**ASSIGNED TASK:** Write out all of the entries exactly as given.

**RECORDS SUPPLIED:**
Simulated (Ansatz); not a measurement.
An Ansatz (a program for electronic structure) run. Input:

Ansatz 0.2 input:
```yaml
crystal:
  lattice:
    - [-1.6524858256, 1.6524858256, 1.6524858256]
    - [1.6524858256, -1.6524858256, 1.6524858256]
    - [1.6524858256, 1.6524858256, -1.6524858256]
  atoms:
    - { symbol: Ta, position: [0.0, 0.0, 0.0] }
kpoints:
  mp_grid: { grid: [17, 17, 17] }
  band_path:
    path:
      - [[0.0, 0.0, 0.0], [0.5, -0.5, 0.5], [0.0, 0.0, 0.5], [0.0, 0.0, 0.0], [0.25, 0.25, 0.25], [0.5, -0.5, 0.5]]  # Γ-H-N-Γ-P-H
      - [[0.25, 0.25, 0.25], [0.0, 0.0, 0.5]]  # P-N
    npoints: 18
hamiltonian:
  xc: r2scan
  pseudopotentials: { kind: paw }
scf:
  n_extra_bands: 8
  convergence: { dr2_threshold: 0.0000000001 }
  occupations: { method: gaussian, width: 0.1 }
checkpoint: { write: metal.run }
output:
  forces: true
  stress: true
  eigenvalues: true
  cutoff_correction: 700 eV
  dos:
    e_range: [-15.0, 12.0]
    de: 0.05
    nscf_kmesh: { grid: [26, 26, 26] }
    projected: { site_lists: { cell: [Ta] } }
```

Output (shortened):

**TASK SOLUTION:**
Simulated (Ansatz); not a measurement.
An Ansatz (a program for electronic structure) run. Input:

Ansatz 0.2 input:
```yaml
crystal:
  lattice:
    - [-1.6524858256, 1.6524858256, 1.6524858256]
    - [1.6524858256, -1.6524858256, 1.6524858256]
    - [1.6524858256, 1.6524858256, -1.6524858256]
  atoms:
    - { symbol: Ta, position: [0.0, 0.0, 0.0] }
kpoints:
  mp_grid: { grid: [17, 17, 17] }
  band_path:
    path:
      - [[0.0, 0.0, 0.0], [0.5, -0.5, 0.5], [0.0, 0.0, 0.5], [0.0, 0.0, 0.0], [0.25, 0.25, 0.25], [0.5, -0.5, 0.5]]  # Γ-H-N-Γ-P-H
      - [[0.25, 0.25, 0.25], [0.0, 0.0, 0.5]]  # P-N
    npoints: 18
hamiltonian:
  xc: r2scan
  pseudopotentials: { kind: paw }
scf:
  n_extra_bands: 8
  convergence: { dr2_threshold: 0.0000000001 }
  occupations: { method: gaussian, width: 0.1 }
checkpoint: { write: metal.run }
output:
  forces: true
  stress: true
  eigenvalues: true
  cutoff_correction: 700 eV
  dos:
    e_range: [-15.0, 12.0]
    de: 0.05
    nscf_kmesh: { grid: [26, 26, 26] }
    projected: { site_lists: { cell: [Ta] } }
```

Output (shortened):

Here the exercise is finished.